* _BRIEF_
The listing that follows is to be repeated exactly.

----- RAW DATA
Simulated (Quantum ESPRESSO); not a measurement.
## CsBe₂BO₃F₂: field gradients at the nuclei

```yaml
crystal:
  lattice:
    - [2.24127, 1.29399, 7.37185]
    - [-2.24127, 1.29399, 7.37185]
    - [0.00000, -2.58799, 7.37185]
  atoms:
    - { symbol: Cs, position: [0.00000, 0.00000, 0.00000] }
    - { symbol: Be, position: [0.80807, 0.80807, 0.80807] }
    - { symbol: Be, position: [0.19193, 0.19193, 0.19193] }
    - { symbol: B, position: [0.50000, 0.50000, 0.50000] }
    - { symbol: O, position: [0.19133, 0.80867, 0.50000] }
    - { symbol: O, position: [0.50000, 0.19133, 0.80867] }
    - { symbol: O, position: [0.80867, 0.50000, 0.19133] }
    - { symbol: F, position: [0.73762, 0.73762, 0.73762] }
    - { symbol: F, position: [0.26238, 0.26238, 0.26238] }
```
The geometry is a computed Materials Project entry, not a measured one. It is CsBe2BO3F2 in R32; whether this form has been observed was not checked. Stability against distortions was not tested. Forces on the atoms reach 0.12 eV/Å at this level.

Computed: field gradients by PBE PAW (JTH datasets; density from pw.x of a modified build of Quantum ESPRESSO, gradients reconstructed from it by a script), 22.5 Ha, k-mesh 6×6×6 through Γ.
----------

* _ANSWER AREA_
Simulated (Quantum ESPRESSO); not a measurement.
## CsBe₂BO₃F₂: field gradients at the nuclei

```yaml
crystal:
  lattice:
    - [2.24127, 1.29399, 7.37185]
    - [-2.24127, 1.29399, 7.37185]
    - [0.00000, -2.58799, 7.37185]
  atoms:
    - { symbol: Cs, position: [0.00000, 0.00000, 0.00000] }
    - { symbol: Be, position: [0.80807, 0.80807, 0.80807] }
    - { symbol: Be, position: [0.19193, 0.19193, 0.19193] }
    - { symbol: B, position: [0.50000, 0.50000, 0.50000] }
    - { symbol: O, position: [0.19133, 0.80867, 0.50000] }
    - { symbol: O, position: [0.50000, 0.19133, 0.80867] }
    - { symbol: O, position: [0.80867, 0.50000, 0.19133] }
    - { symbol: F, position: [0.73762, 0.73762, 0.73762] }
    - { symbol: F, position: [0.26238, 0.26238, 0.26238] }
```
The geometry is a computed Materials Project entry, not a measured one. It is CsBe2BO3F2 in R32; whether this form has been observed was not checked. Stability against distortions was not tested. Forces on the atoms reach 0.12 eV/Å at this level.

Computed: field gradients by PBE PAW (JTH datasets; density from pw.x of a modified build of Quantum ESPRESSO, gradients reconstructed from it by a script), 22.5 Ha, k-mesh 6×6×6 through Γ.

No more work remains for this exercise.